Work instruction: Copy out the whole listing below exactly.

Given data:
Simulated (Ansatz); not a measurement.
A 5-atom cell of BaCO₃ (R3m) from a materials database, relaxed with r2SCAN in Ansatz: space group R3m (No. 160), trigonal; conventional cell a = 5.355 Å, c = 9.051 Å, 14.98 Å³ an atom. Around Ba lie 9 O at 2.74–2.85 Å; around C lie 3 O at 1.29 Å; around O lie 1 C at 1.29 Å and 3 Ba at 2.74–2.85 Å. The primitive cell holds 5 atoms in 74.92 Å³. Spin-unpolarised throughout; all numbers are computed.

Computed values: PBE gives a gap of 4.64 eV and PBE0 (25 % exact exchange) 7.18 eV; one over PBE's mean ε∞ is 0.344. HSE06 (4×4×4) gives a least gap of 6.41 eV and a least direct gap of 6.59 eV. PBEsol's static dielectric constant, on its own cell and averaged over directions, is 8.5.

Exercise response:
Simulated (Ansatz); not a measurement.
A 5-atom cell of BaCO₃ (R3m) from a materials database, relaxed with r2SCAN in Ansatz: space group R3m (No. 160), trigonal; conventional cell a = 5.355 Å, c = 9.051 Å, 14.98 Å³ an atom. Around Ba lie 9 O at 2.74–2.85 Å; around C lie 3 O at 1.29 Å; around O lie 1 C at 1.29 Å and 3 Ba at 2.74–2.85 Å. The primitive cell holds 5 atoms in 74.92 Å³. Spin-unpolarised throughout; all numbers are computed.

Computed values: PBE gives a gap of 4.64 eV and PBE0 (25 % exact exchange) 7.18 eV; one over PBE's mean ε∞ is 0.344. HSE06 (4×4×4) gives a least gap of 6.41 eV and a least direct gap of 6.59 eV. PBEsol's static dielectric constant, on its own cell and averaged over directions, is 8.5.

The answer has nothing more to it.